--- START ---

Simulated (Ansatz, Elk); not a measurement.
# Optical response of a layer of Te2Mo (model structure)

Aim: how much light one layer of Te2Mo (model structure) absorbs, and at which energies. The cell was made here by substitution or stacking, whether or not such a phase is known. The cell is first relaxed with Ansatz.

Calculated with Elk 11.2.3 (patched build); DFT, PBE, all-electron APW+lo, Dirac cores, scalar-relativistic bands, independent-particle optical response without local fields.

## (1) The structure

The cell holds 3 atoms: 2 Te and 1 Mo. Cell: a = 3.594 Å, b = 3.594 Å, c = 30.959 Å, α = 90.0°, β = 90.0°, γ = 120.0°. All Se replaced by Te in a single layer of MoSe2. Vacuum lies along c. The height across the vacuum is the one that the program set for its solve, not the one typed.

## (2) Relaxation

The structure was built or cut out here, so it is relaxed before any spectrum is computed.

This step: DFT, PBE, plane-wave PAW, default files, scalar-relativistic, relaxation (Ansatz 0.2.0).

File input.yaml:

--- END ---

→ WORK ORDER
When you answer, repeat all of the material exactly as given.

→ ANSWER AREA
Simulated (Ansatz, Elk); not a measurement.
# Optical response of a layer of Te2Mo (model structure)

Aim: how much light one layer of Te2Mo (model structure) absorbs, and at which energies. The cell was made here by substitution or stacking, whether or not such a phase is known. The cell is first relaxed with Ansatz.

Calculated with Elk 11.2.3 (patched build); DFT, PBE, all-electron APW+lo, Dirac cores, scalar-relativistic bands, independent-particle optical response without local fields.

## (1) The structure

The cell holds 3 atoms: 2 Te and 1 Mo. Cell: a = 3.594 Å, b = 3.594 Å, c = 30.959 Å, α = 90.0°, β = 90.0°, γ = 120.0°. All Se replaced by Te in a single layer of MoSe2. Vacuum lies along c. The height across the vacuum is the one that the program set for its solve, not the one typed.

## (2) Relaxation

The structure was built or cut out here, so it is relaxed before any spectrum is computed.

This step: DFT, PBE, plane-wave PAW, default files, scalar-relativistic, relaxation (Ansatz 0.2.0).

File input.yaml:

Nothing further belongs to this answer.